» Data section
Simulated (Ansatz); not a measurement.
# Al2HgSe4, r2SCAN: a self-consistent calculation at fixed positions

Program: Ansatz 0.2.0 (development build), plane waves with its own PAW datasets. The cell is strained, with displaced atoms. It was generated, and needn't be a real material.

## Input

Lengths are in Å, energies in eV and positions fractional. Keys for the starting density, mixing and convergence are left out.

» Work item
All of the data above needs to be retyped exactly, with each line as it stands.

» Your response
Simulated (Ansatz); not a measurement.
# Al2HgSe4, r2SCAN: a self-consistent calculation at fixed positions

Program: Ansatz 0.2.0 (development build), plane waves with its own PAW datasets. The cell is strained, with displaced atoms. It was generated, and needn't be a real material.

## Input

Lengths are in Å, energies in eV and positions fractional. Keys for the starting density, mixing and convergence are left out.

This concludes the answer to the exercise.